* **Exercise data**
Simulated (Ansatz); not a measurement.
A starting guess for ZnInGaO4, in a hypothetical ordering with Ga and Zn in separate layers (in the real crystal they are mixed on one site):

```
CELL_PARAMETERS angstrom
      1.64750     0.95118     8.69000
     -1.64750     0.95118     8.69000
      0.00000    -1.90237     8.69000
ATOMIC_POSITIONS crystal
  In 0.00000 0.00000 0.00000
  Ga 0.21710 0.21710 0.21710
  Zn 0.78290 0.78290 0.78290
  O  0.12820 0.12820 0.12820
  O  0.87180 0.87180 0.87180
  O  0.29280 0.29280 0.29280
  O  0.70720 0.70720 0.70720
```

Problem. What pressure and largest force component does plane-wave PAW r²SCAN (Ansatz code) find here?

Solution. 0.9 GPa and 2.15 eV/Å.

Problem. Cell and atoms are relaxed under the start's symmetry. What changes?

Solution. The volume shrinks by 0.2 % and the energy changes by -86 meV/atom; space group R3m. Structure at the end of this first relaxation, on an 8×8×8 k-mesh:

* **Required action**
Set every line down again exactly. Begin with the first line of the entries and finish with the line containing "Problem. Cell and".

* **Written reply**
Simulated (Ansatz); not a measurement.
A starting guess for ZnInGaO4, in a hypothetical ordering with Ga and Zn in separate layers (in the real crystal they are mixed on one site):

```
CELL_PARAMETERS angstrom
      1.64750     0.95118     8.69000
     -1.64750     0.95118     8.69000
      0.00000    -1.90237     8.69000
ATOMIC_POSITIONS crystal
  In 0.00000 0.00000 0.00000
  Ga 0.21710 0.21710 0.21710
  Zn 0.78290 0.78290 0.78290
  O  0.12820 0.12820 0.12820
  O  0.87180 0.87180 0.87180
  O  0.29280 0.29280 0.29280
  O  0.70720 0.70720 0.70720
```

Problem. What pressure and largest force component does plane-wave PAW r²SCAN (Ansatz code) find here?

Solution. 0.9 GPa and 2.15 eV/Å.

Problem. Cell and atoms are relaxed under the start's symmetry. What changes?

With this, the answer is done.